Could you set down exactly the lines of the data below, starting at the one that holds "Task: List the" and ending at the one that holds "Result: At Γ: -13.19", both included, and only those?

### [Dataset content]
━━━━━━━━━━━━━━━━━━━━

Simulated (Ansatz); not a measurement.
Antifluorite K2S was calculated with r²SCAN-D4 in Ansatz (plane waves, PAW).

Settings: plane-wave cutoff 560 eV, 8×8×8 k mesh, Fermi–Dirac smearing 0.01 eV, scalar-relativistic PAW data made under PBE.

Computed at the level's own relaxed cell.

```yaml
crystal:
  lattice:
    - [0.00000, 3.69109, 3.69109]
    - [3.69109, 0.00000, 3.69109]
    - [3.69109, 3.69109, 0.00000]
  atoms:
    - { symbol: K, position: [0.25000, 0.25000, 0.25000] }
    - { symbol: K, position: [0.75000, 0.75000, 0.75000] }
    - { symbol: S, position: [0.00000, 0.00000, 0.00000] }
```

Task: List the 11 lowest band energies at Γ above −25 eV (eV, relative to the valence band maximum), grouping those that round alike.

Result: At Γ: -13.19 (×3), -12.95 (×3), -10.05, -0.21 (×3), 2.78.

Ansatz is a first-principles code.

━━━━━━━━━━━━━━━━━━━━

### [Task result]
Task: List the 11 lowest band energies at Γ above −25 eV (eV, relative to the valence band maximum), grouping those that round alike.

Result: At Γ: -13.19 (×3), -12.95 (×3), -10.05, -0.21 (×3), 2.78.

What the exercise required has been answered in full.